** Opening INFORMATION block **

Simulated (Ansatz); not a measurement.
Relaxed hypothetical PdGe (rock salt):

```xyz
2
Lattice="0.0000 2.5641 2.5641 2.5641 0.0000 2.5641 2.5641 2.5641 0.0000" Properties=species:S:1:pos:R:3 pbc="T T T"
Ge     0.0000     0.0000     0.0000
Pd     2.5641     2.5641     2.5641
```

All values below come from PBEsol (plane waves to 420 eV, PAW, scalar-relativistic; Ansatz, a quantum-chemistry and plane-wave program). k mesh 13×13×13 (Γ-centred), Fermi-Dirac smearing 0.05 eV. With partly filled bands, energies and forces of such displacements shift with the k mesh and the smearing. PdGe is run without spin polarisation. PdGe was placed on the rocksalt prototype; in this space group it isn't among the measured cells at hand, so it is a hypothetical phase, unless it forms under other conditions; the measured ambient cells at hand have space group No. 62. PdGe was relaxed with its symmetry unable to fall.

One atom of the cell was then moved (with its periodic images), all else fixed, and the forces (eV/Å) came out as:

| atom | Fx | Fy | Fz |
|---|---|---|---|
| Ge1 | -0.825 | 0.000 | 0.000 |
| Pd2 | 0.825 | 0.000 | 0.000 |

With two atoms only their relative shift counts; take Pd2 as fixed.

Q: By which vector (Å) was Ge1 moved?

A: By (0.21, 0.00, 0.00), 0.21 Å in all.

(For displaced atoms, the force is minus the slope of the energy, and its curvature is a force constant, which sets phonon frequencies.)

** Closing INFORMATION block **

Nothing may be omitted. Restate all of the entries exactly.

*ANSWER AREA*.
Simulated (Ansatz); not a measurement.
Relaxed hypothetical PdGe (rock salt):

```xyz
2
Lattice="0.0000 2.5641 2.5641 2.5641 0.0000 2.5641 2.5641 2.5641 0.0000" Properties=species:S:1:pos:R:3 pbc="T T T"
Ge     0.0000     0.0000     0.0000
Pd     2.5641     2.5641     2.5641
```

All values below come from PBEsol (plane waves to 420 eV, PAW, scalar-relativistic; Ansatz, a quantum-chemistry and plane-wave program). k mesh 13×13×13 (Γ-centred), Fermi-Dirac smearing 0.05 eV. With partly filled bands, energies and forces of such displacements shift with the k mesh and the smearing. PdGe is run without spin polarisation. PdGe was placed on the rocksalt prototype; in this space group it isn't among the measured cells at hand, so it is a hypothetical phase, unless it forms under other conditions; the measured ambient cells at hand have space group No. 62. PdGe was relaxed with its symmetry unable to fall.

One atom of the cell was then moved (with its periodic images), all else fixed, and the forces (eV/Å) came out as:

| atom | Fx | Fy | Fz |
|---|---|---|---|
| Ge1 | -0.825 | 0.000 | 0.000 |
| Pd2 | 0.825 | 0.000 | 0.000 |

With two atoms only their relative shift counts; take Pd2 as fixed.

Q: By which vector (Å) was Ge1 moved?

A: By (0.21, 0.00, 0.00), 0.21 Å in all.

(For displaced atoms, the force is minus the slope of the energy, and its curvature is a force constant, which sets phonon frequencies.)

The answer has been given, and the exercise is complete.